> ACTIVITY
Taking the first line of the listing as the start and the line containing "In a supercell" as the end, reproduce everything in between exactly, both ends included.

> RECORDS SUPPLIED
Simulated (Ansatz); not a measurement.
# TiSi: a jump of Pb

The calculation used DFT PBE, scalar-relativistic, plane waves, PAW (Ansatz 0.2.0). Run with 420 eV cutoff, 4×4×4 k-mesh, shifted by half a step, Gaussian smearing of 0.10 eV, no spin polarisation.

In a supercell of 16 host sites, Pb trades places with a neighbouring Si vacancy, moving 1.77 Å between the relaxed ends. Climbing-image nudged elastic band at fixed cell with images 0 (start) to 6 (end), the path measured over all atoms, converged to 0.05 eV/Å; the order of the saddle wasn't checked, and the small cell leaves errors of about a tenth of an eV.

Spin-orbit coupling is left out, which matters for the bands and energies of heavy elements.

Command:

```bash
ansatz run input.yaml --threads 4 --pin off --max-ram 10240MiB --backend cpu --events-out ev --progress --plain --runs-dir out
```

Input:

> ANSWER SECTION
Simulated (Ansatz); not a measurement.
# TiSi: a jump of Pb

The calculation used DFT PBE, scalar-relativistic, plane waves, PAW (Ansatz 0.2.0). Run with 420 eV cutoff, 4×4×4 k-mesh, shifted by half a step, Gaussian smearing of 0.10 eV, no spin polarisation.

In a supercell of 16 host sites, Pb trades places with a neighbouring Si vacancy, moving 1.77 Å between the relaxed ends. Climbing-image nudged elastic band at fixed cell with images 0 (start) to 6 (end), the path measured over all atoms, converged to 0.05 eV/Å; the order of the saddle wasn't checked, and the small cell leaves errors of about a tenth of an eV.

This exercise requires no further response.